In the records below, find the line holding "- Dipole correction: no" and the line holding "7 | band 8 |". Set down both, with every line between them, exactly.

╭──

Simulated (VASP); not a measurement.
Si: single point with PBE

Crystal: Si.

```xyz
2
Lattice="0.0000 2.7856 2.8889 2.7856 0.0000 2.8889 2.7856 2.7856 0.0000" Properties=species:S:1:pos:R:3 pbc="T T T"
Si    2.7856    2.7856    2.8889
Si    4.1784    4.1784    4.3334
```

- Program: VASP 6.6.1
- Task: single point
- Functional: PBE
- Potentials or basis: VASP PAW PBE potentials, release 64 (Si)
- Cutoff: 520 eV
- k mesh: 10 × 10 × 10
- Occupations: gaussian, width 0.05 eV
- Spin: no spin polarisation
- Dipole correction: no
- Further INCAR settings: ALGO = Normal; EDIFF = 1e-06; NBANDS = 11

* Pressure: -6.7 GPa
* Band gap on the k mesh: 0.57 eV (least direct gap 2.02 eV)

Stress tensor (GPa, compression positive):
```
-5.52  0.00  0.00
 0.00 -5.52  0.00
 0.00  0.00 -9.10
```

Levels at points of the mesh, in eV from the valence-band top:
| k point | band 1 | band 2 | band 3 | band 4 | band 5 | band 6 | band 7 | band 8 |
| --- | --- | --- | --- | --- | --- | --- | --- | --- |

╰──

**TASK RESULT:**
- Dipole correction: no
- Further INCAR settings: ALGO = Normal; EDIFF = 1e-06; NBANDS = 11

* Pressure: -6.7 GPa
* Band gap on the k mesh: 0.57 eV (least direct gap 2.02 eV)

Stress tensor (GPa, compression positive):
```
-5.52  0.00  0.00
 0.00 -5.52  0.00
 0.00  0.00 -9.10
```

Levels at points of the mesh, in eV from the valence-band top:
| k point | band 1 | band 2 | band 3 | band 4 | band 5 | band 6 | band 7 | band 8 |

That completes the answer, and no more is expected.